Task item | The expected output is the complete data, reproduced exactly.

Information shown |
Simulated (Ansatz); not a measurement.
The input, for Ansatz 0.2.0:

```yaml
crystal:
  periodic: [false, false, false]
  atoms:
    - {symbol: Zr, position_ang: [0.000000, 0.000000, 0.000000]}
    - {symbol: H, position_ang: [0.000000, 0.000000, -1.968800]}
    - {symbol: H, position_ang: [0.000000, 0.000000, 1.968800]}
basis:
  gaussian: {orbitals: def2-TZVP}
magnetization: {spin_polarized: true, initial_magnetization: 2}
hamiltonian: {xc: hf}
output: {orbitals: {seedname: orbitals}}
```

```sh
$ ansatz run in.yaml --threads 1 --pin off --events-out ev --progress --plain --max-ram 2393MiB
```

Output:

Written answer |
Simulated (Ansatz); not a measurement.
The input, for Ansatz 0.2.0:

```yaml
crystal:
  periodic: [false, false, false]
  atoms:
    - {symbol: Zr, position_ang: [0.000000, 0.000000, 0.000000]}
    - {symbol: H, position_ang: [0.000000, 0.000000, -1.968800]}
    - {symbol: H, position_ang: [0.000000, 0.000000, 1.968800]}
basis:
  gaussian: {orbitals: def2-TZVP}
magnetization: {spin_polarized: true, initial_magnetization: 2}
hamiltonian: {xc: hf}
output: {orbitals: {seedname: orbitals}}
```

```sh
$ ansatz run in.yaml --threads 1 --pin off --events-out ev --progress --plain --max-ram 2393MiB
```

Output:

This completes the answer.